# Work item:
What comes back must be the data itself, retyped exactly.

# Given records:
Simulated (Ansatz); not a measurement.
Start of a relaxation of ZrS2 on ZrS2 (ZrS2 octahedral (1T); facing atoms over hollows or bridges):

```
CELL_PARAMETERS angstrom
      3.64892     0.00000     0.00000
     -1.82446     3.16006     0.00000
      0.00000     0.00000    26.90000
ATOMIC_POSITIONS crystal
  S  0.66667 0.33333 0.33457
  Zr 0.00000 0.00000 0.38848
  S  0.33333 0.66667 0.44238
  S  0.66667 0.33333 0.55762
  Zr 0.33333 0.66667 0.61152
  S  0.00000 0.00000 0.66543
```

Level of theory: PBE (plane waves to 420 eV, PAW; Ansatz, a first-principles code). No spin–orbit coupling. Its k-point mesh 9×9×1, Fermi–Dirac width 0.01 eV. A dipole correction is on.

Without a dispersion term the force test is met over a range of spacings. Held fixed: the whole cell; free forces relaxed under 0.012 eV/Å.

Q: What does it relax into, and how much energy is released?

# Task answer:
Simulated (Ansatz); not a measurement.
Start of a relaxation of ZrS2 on ZrS2 (ZrS2 octahedral (1T); facing atoms over hollows or bridges):

```
CELL_PARAMETERS angstrom
      3.64892     0.00000     0.00000
     -1.82446     3.16006     0.00000
      0.00000     0.00000    26.90000
ATOMIC_POSITIONS crystal
  S  0.66667 0.33333 0.33457
  Zr 0.00000 0.00000 0.38848
  S  0.33333 0.66667 0.44238
  S  0.66667 0.33333 0.55762
  Zr 0.33333 0.66667 0.61152
  S  0.00000 0.00000 0.66543
```

Level of theory: PBE (plane waves to 420 eV, PAW; Ansatz, a first-principles code). No spin–orbit coupling. Its k-point mesh 9×9×1, Fermi–Dirac width 0.01 eV. A dipole correction is on.

Without a dispersion term the force test is met over a range of spacings. Held fixed: the whole cell; free forces relaxed under 0.012 eV/Å.

Q: What does it relax into, and how much energy is released?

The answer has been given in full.